_ _ _
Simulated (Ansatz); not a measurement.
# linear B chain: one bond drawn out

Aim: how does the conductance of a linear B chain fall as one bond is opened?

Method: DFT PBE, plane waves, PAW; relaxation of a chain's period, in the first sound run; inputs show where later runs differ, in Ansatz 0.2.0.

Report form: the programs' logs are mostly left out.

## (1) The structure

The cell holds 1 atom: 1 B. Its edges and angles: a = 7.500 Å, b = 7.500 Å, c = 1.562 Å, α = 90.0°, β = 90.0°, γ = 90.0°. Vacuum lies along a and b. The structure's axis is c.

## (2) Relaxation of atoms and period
_ _ _

### WORK ORDER
Write out an exact copy of every record shown above.

### RESULT
Simulated (Ansatz); not a measurement.
# linear B chain: one bond drawn out

Aim: how does the conductance of a linear B chain fall as one bond is opened?

Method: DFT PBE, plane waves, PAW; relaxation of a chain's period, in the first sound run; inputs show where later runs differ, in Ansatz 0.2.0.

Report form: the programs' logs are mostly left out.

## (1) The structure

The cell holds 1 atom: 1 B. Its edges and angles: a = 7.500 Å, b = 7.500 Å, c = 1.562 Å, α = 90.0°, β = 90.0°, γ = 90.0°. Vacuum lies along a and b. The structure's axis is c.

## (2) Relaxation of atoms and period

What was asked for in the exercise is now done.